» WORK ORDER:
Print every record exactly, with nothing added or left out.

» STUDY MATERIAL:
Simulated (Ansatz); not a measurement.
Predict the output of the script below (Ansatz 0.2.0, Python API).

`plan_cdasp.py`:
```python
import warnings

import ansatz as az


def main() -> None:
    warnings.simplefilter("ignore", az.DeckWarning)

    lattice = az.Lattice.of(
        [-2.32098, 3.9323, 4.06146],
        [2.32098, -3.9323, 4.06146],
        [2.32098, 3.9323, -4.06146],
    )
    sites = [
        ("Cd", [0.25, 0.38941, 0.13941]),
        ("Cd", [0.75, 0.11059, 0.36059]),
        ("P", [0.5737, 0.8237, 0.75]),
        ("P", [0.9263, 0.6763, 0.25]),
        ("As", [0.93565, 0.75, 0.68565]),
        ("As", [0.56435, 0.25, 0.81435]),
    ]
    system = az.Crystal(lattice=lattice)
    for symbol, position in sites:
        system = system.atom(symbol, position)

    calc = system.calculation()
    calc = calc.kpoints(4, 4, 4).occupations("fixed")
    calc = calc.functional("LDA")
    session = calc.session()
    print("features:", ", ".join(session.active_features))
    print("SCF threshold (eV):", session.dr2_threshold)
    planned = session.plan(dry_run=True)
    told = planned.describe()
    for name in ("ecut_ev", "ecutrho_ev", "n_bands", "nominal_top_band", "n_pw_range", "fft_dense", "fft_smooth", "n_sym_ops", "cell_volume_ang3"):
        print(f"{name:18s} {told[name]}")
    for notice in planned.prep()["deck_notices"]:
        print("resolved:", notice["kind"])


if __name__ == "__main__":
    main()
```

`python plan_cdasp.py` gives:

» TASK RESPONSE:
Simulated (Ansatz); not a measurement.
Predict the output of the script below (Ansatz 0.2.0, Python API).

`plan_cdasp.py`:
```python
import warnings

import ansatz as az


def main() -> None:
    warnings.simplefilter("ignore", az.DeckWarning)

    lattice = az.Lattice.of(
        [-2.32098, 3.9323, 4.06146],
        [2.32098, -3.9323, 4.06146],
        [2.32098, 3.9323, -4.06146],
    )
    sites = [
        ("Cd", [0.25, 0.38941, 0.13941]),
        ("Cd", [0.75, 0.11059, 0.36059]),
        ("P", [0.5737, 0.8237, 0.75]),
        ("P", [0.9263, 0.6763, 0.25]),
        ("As", [0.93565, 0.75, 0.68565]),
        ("As", [0.56435, 0.25, 0.81435]),
    ]
    system = az.Crystal(lattice=lattice)
    for symbol, position in sites:
        system = system.atom(symbol, position)

    calc = system.calculation()
    calc = calc.kpoints(4, 4, 4).occupations("fixed")
    calc = calc.functional("LDA")
    session = calc.session()
    print("features:", ", ".join(session.active_features))
    print("SCF threshold (eV):", session.dr2_threshold)
    planned = session.plan(dry_run=True)
    told = planned.describe()
    for name in ("ecut_ev", "ecutrho_ev", "n_bands", "nominal_top_band", "n_pw_range", "fft_dense", "fft_smooth", "n_sym_ops", "cell_volume_ang3"):
        print(f"{name:18s} {told[name]}")
    for notice in planned.prep()["deck_notices"]:
        print("resolved:", notice["kind"])


if __name__ == "__main__":
    main()
```

`python plan_cdasp.py` gives:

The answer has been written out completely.